WORK ITEM — Range to reproduce from the entries below: the line with "Level of theory: PBE", the line with "-0.11 | 407.10 |", and every line in between. Give them exactly and give nothing else.

DATASET EXCERPTS —
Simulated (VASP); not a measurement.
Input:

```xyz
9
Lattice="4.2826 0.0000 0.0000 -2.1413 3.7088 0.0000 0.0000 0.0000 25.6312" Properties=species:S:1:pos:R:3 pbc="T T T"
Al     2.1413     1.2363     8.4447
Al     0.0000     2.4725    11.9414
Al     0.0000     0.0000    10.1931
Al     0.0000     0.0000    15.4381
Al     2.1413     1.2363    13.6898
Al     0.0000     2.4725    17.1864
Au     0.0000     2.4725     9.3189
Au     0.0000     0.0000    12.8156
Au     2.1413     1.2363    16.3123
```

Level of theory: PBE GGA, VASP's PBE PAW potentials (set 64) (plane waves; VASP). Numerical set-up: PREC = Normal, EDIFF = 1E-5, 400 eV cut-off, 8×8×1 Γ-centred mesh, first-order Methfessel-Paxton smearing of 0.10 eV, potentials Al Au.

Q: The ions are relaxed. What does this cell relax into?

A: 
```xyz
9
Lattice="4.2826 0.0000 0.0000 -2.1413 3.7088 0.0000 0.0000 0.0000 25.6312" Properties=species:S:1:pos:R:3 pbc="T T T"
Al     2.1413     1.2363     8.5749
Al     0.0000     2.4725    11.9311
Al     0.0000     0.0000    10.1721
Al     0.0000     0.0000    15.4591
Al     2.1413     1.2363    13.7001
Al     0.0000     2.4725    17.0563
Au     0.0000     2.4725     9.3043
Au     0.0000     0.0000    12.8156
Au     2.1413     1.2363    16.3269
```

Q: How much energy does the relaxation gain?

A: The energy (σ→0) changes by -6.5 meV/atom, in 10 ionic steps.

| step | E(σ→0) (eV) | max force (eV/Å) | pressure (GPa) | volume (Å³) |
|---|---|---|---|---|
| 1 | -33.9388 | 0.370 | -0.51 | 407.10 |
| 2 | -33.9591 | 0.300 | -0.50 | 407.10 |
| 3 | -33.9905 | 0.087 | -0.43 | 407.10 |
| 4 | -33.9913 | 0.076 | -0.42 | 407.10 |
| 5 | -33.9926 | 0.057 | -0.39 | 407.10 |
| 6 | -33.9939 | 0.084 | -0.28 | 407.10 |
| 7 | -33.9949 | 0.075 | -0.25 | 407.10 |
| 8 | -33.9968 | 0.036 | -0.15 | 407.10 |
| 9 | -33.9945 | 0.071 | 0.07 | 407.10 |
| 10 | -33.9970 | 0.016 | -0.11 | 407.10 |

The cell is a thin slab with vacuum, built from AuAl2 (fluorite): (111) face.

ANSWER AREA —
Level of theory: PBE GGA, VASP's PBE PAW potentials (set 64) (plane waves; VASP). Numerical set-up: PREC = Normal, EDIFF = 1E-5, 400 eV cut-off, 8×8×1 Γ-centred mesh, first-order Methfessel-Paxton smearing of 0.10 eV, potentials Al Au.

Q: The ions are relaxed. What does this cell relax into?

A: 
```xyz
9
Lattice="4.2826 0.0000 0.0000 -2.1413 3.7088 0.0000 0.0000 0.0000 25.6312" Properties=species:S:1:pos:R:3 pbc="T T T"
Al     2.1413     1.2363     8.5749
Al     0.0000     2.4725    11.9311
Al     0.0000     0.0000    10.1721
Al     0.0000     0.0000    15.4591
Al     2.1413     1.2363    13.7001
Al     0.0000     2.4725    17.0563
Au     0.0000     2.4725     9.3043
Au     0.0000     0.0000    12.8156
Au     2.1413     1.2363    16.3269
```

Q: How much energy does the relaxation gain?

A: The energy (σ→0) changes by -6.5 meV/atom, in 10 ionic steps.

| step | E(σ→0) (eV) | max force (eV/Å) | pressure (GPa) | volume (Å³) |
|---|---|---|---|---|
| 1 | -33.9388 | 0.370 | -0.51 | 407.10 |
| 2 | -33.9591 | 0.300 | -0.50 | 407.10 |
| 3 | -33.9905 | 0.087 | -0.43 | 407.10 |
| 4 | -33.9913 | 0.076 | -0.42 | 407.10 |
| 5 | -33.9926 | 0.057 | -0.39 | 407.10 |
| 6 | -33.9939 | 0.084 | -0.28 | 407.10 |
| 7 | -33.9949 | 0.075 | -0.25 | 407.10 |
| 8 | -33.9968 | 0.036 | -0.15 | 407.10 |
| 9 | -33.9945 | 0.071 | 0.07 | 407.10 |
| 10 | -33.9970 | 0.016 | -0.11 | 407.10 |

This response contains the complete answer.